**Provided records**
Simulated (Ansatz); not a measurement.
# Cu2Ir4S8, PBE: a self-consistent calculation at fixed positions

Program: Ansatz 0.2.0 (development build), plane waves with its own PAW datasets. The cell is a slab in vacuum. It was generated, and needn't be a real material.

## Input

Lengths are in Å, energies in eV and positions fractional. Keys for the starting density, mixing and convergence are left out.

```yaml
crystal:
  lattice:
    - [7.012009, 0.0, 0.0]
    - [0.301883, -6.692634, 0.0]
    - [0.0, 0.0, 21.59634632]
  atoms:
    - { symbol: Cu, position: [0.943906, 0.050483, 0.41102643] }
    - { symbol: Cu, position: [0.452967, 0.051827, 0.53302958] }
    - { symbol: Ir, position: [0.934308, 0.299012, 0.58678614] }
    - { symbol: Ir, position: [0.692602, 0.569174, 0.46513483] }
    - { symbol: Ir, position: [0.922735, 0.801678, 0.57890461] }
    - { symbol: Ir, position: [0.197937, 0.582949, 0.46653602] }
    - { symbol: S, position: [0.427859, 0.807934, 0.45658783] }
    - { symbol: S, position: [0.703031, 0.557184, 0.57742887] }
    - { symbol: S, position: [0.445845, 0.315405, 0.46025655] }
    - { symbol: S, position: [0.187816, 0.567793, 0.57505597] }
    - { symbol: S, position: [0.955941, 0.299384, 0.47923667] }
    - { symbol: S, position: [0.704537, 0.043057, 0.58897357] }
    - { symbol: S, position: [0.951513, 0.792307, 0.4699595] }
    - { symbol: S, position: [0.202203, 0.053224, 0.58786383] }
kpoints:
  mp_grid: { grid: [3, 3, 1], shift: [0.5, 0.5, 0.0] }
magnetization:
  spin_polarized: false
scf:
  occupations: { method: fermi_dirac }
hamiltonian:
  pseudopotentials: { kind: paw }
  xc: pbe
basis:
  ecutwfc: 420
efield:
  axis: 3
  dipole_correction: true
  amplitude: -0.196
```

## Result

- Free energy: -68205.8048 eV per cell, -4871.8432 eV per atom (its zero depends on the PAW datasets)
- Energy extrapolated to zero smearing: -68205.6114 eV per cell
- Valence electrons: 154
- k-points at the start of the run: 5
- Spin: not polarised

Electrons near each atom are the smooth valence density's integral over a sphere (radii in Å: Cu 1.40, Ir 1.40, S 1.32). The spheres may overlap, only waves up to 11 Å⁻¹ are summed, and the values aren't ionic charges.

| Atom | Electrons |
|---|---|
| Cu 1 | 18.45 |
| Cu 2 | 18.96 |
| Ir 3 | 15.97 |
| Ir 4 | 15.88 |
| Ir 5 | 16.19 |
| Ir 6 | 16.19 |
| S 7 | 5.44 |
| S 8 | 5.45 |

**Work task**
Starting at the first line of the records above, please copy every line exactly through the line containing "# Cu2Ir4S8, PBE: a", and stop there.

**Exercise result**
Simulated (Ansatz); not a measurement.
# Cu2Ir4S8, PBE: a self-consistent calculation at fixed positions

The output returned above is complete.